**Work item:** Every entry, from the first to the last, should be written out exactly.

**Stored data:**
+ + + + +

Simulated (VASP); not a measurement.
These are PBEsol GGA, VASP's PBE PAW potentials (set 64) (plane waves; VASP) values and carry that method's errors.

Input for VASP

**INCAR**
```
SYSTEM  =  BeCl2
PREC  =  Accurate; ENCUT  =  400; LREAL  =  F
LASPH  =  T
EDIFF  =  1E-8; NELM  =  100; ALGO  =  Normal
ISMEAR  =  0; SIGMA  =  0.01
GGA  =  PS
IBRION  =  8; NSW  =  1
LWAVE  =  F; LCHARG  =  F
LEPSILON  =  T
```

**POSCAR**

+ + + + +

**Written solution:**
Simulated (VASP); not a measurement.
These are PBEsol GGA, VASP's PBE PAW potentials (set 64) (plane waves; VASP) values and carry that method's errors.

Input for VASP

**INCAR**
```
SYSTEM  =  BeCl2
PREC  =  Accurate; ENCUT  =  400; LREAL  =  F
LASPH  =  T
EDIFF  =  1E-8; NELM  =  100; ALGO  =  Normal
ISMEAR  =  0; SIGMA  =  0.01
GGA  =  PS
IBRION  =  8; NSW  =  1
LWAVE  =  F; LCHARG  =  F
LEPSILON  =  T
```

**POSCAR**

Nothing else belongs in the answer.